§ Work instruction
Transcribe the records in full.

§ Information provided
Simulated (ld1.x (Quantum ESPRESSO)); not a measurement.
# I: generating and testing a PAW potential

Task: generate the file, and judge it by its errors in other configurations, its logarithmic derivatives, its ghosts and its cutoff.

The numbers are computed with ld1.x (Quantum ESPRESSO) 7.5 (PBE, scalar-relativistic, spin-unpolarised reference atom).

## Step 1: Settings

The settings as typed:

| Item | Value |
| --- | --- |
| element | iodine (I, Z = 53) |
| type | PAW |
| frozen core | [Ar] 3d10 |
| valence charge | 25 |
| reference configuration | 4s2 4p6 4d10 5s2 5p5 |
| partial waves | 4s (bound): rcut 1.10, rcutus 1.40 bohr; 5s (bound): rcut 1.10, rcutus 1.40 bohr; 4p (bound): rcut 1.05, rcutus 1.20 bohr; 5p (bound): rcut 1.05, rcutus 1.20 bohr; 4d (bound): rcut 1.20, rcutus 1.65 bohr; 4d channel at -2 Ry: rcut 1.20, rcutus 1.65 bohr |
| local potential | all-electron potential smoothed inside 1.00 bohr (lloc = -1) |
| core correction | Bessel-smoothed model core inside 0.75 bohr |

§ Reply
Simulated (ld1.x (Quantum ESPRESSO)); not a measurement.
# I: generating and testing a PAW potential

Task: generate the file, and judge it by its errors in other configurations, its logarithmic derivatives, its ghosts and its cutoff.

The numbers are computed with ld1.x (Quantum ESPRESSO) 7.5 (PBE, scalar-relativistic, spin-unpolarised reference atom).

## Step 1: Settings

The settings as typed:

| Item | Value |
| --- | --- |
| element | iodine (I, Z = 53) |
| type | PAW |
| frozen core | [Ar] 3d10 |
| valence charge | 25 |
| reference configuration | 4s2 4p6 4d10 5s2 5p5 |
| partial waves | 4s (bound): rcut 1.10, rcutus 1.40 bohr; 5s (bound): rcut 1.10, rcutus 1.40 bohr; 4p (bound): rcut 1.05, rcutus 1.20 bohr; 5p (bound): rcut 1.05, rcutus 1.20 bohr; 4d (bound): rcut 1.20, rcutus 1.65 bohr; 4d channel at -2 Ry: rcut 1.20, rcutus 1.65 bohr |
| local potential | all-electron potential smoothed inside 1.00 bohr (lloc = -1) |
| core correction | Bessel-smoothed model core inside 0.75 bohr |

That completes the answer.